--- Action item ---
Reproduce exactly the lines below, from the first through the one containing "only by rounding.", and nothing more.

--- Data records ---
[Start of Attachment]

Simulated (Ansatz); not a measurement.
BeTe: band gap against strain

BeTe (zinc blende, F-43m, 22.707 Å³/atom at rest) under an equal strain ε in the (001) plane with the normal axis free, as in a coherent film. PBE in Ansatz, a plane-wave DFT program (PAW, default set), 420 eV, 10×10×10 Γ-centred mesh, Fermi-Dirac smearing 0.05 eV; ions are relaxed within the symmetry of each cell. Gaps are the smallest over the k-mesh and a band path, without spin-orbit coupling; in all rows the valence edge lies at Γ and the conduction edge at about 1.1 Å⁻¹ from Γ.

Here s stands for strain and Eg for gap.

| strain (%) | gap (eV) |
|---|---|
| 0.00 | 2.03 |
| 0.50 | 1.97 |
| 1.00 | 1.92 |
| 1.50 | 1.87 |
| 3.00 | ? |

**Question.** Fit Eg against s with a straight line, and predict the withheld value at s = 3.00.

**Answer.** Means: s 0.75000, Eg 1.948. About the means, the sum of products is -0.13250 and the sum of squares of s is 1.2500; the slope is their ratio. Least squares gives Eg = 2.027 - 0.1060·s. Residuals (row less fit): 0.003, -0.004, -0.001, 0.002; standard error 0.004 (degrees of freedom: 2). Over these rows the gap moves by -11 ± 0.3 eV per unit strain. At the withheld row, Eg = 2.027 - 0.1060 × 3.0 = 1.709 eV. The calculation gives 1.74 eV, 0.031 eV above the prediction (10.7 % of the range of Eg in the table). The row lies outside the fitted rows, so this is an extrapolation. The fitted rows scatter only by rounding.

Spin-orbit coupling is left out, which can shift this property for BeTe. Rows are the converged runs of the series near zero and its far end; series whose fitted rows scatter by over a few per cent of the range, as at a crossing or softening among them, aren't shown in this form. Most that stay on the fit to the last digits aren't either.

[End of Attachment]

--- Task solution ---
Simulated (Ansatz); not a measurement.
BeTe: band gap against strain

BeTe (zinc blende, F-43m, 22.707 Å³/atom at rest) under an equal strain ε in the (001) plane with the normal axis free, as in a coherent film. PBE in Ansatz, a plane-wave DFT program (PAW, default set), 420 eV, 10×10×10 Γ-centred mesh, Fermi-Dirac smearing 0.05 eV; ions are relaxed within the symmetry of each cell. Gaps are the smallest over the k-mesh and a band path, without spin-orbit coupling; in all rows the valence edge lies at Γ and the conduction edge at about 1.1 Å⁻¹ from Γ.

Here s stands for strain and Eg for gap.

| strain (%) | gap (eV) |
|---|---|
| 0.00 | 2.03 |
| 0.50 | 1.97 |
| 1.00 | 1.92 |
| 1.50 | 1.87 |
| 3.00 | ? |

**Question.** Fit Eg against s with a straight line, and predict the withheld value at s = 3.00.

**Answer.** Means: s 0.75000, Eg 1.948. About the means, the sum of products is -0.13250 and the sum of squares of s is 1.2500; the slope is their ratio. Least squares gives Eg = 2.027 - 0.1060·s. Residuals (row less fit): 0.003, -0.004, -0.001, 0.002; standard error 0.004 (degrees of freedom: 2). Over these rows the gap moves by -11 ± 0.3 eV per unit strain. At the withheld row, Eg = 2.027 - 0.1060 × 3.0 = 1.709 eV. The calculation gives 1.74 eV, 0.031 eV above the prediction (10.7 % of the range of Eg in the table). The row lies outside the fitted rows, so this is an extrapolation. The fitted rows scatter only by rounding.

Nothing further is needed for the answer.